═════ Data provided ═════

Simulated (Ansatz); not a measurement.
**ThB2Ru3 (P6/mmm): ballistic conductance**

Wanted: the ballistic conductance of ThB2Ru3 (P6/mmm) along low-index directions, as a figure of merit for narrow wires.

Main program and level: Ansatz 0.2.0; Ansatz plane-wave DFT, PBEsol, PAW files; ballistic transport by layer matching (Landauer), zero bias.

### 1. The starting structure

═════

Work instruction:
The output must reproduce the whole listing without a single change.

Task answer:
Simulated (Ansatz); not a measurement.
**ThB2Ru3 (P6/mmm): ballistic conductance**

Wanted: the ballistic conductance of ThB2Ru3 (P6/mmm) along low-index directions, as a figure of merit for narrow wires.

Main program and level: Ansatz 0.2.0; Ansatz plane-wave DFT, PBEsol, PAW files; ballistic transport by layer matching (Landauer), zero bias.

### 1. The starting structure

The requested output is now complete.